→ WORK TASK
Return the data below exactly, but only from the line containing "- Valence electrons: 48" through the line containing "Å | Re | Im |", with both of those lines included.

→ GIVEN RECORDS
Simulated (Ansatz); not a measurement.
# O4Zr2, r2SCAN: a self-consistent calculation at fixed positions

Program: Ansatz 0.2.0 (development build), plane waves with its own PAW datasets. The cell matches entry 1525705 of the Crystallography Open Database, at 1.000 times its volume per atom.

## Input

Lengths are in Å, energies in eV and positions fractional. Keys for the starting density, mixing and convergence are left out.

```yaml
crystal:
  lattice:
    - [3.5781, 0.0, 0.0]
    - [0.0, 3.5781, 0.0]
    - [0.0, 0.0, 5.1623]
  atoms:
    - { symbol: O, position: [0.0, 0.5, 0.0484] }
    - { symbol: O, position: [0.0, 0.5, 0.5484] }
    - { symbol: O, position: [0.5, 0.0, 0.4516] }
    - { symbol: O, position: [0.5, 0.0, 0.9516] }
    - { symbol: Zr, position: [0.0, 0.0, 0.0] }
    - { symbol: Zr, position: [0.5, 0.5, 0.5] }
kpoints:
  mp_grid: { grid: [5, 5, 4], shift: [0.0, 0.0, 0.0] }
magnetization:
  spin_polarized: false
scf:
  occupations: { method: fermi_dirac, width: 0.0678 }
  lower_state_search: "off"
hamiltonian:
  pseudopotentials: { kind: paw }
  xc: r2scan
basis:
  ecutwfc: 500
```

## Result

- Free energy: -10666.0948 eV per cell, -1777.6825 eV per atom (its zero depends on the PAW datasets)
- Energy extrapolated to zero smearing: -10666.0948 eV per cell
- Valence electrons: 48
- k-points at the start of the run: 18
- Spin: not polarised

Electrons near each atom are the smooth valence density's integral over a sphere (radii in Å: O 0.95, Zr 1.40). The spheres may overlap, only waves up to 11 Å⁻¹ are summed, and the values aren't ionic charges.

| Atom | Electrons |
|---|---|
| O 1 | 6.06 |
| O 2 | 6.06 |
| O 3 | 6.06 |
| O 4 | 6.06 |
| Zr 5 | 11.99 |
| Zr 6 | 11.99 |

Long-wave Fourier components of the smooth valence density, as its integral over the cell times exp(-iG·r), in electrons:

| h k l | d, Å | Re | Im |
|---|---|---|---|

→ RESPONSE AREA
- Valence electrons: 48
- k-points at the start of the run: 18
- Spin: not polarised

Electrons near each atom are the smooth valence density's integral over a sphere (radii in Å: O 0.95, Zr 1.40). The spheres may overlap, only waves up to 11 Å⁻¹ are summed, and the values aren't ionic charges.

| Atom | Electrons |
|---|---|
| O 1 | 6.06 |
| O 2 | 6.06 |
| O 3 | 6.06 |
| O 4 | 6.06 |
| Zr 5 | 11.99 |
| Zr 6 | 11.99 |

Long-wave Fourier components of the smooth valence density, as its integral over the cell times exp(-iG·r), in electrons:

| h k l | d, Å | Re | Im |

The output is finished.